● ● ● ● ● ● ●

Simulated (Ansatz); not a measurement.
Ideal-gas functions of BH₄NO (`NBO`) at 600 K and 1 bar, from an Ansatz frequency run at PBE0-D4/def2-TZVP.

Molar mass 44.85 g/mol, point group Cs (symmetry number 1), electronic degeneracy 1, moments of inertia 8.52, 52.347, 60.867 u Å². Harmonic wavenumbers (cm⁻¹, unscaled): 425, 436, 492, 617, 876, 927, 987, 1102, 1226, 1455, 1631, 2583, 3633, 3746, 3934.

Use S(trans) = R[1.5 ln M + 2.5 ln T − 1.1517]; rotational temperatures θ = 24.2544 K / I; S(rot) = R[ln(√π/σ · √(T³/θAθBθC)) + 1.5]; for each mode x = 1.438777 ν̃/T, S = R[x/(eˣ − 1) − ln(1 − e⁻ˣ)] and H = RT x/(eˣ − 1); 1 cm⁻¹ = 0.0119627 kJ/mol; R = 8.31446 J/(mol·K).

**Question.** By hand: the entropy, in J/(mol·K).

● ● ● ● ● ● ●

Work order —
I would like the records restated exactly, with every line intact.

Task result —
Simulated (Ansatz); not a measurement.
Ideal-gas functions of BH₄NO (`NBO`) at 600 K and 1 bar, from an Ansatz frequency run at PBE0-D4/def2-TZVP.

Molar mass 44.85 g/mol, point group Cs (symmetry number 1), electronic degeneracy 1, moments of inertia 8.52, 52.347, 60.867 u Å². Harmonic wavenumbers (cm⁻¹, unscaled): 425, 436, 492, 617, 876, 927, 987, 1102, 1226, 1455, 1631, 2583, 3633, 3746, 3934.

Use S(trans) = R[1.5 ln M + 2.5 ln T − 1.1517]; rotational temperatures θ = 24.2544 K / I; S(rot) = R[ln(√π/σ · √(T³/θAθBθC)) + 1.5]; for each mode x = 1.438777 ν̃/T, S = R[x/(eˣ − 1) − ln(1 − e⁻ˣ)] and H = RT x/(eˣ − 1); 1 cm⁻¹ = 0.0119627 kJ/mol; R = 8.31446 J/(mol·K).

**Question.** By hand: the entropy, in J/(mol·K).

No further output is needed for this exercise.